Extracted information –
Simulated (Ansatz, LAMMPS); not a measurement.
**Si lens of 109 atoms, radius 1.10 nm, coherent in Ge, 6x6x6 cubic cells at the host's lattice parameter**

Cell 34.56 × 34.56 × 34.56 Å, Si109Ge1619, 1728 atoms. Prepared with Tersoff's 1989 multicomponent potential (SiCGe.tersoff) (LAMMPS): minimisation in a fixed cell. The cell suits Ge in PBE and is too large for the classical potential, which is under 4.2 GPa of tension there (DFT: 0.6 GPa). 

Required action –
Reproduce each entry above exactly, keeping every word.

Exercise solution –
Simulated (Ansatz, LAMMPS); not a measurement.
**Si lens of 109 atoms, radius 1.10 nm, coherent in Ge, 6x6x6 cubic cells at the host's lattice parameter**

Cell 34.56 × 34.56 × 34.56 Å, Si109Ge1619, 1728 atoms. Prepared with Tersoff's 1989 multicomponent potential (SiCGe.tersoff) (LAMMPS): minimisation in a fixed cell. The cell suits Ge in PBE and is too large for the classical potential, which is under 4.2 GPa of tension there (DFT: 0.6 GPa). 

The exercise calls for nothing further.